Assignment:
Go through the data line by line from the top, retyping each exactly, and end with the line that contains "# TiTe2 with".

Data shown:
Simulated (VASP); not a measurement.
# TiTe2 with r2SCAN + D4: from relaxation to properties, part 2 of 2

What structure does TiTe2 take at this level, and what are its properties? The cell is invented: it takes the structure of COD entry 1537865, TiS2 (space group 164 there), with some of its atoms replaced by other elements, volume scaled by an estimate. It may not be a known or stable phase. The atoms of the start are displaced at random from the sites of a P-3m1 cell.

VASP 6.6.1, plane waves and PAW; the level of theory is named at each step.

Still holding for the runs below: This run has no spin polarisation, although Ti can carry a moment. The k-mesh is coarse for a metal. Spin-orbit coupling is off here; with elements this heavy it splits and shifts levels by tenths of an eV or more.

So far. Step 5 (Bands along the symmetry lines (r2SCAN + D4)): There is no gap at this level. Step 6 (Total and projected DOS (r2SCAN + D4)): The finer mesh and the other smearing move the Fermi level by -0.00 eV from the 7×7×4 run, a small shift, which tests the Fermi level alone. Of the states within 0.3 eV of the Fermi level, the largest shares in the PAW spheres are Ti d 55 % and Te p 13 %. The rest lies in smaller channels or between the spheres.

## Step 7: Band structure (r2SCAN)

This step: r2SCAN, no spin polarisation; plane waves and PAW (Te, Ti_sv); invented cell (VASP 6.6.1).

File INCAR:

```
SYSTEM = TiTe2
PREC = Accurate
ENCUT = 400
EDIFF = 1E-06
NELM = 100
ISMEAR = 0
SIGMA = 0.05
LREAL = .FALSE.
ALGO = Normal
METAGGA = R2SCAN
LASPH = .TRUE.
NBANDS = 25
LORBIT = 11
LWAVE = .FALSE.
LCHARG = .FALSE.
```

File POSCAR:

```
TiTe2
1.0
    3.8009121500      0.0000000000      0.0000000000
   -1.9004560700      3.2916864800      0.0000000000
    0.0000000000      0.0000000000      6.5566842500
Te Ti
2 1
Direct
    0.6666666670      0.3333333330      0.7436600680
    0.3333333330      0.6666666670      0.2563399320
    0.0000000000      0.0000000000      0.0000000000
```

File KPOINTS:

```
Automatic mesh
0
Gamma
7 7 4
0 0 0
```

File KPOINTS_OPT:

Exercise response:
Simulated (VASP); not a measurement.
# TiTe2 with r2SCAN + D4: from relaxation to properties, part 2 of 2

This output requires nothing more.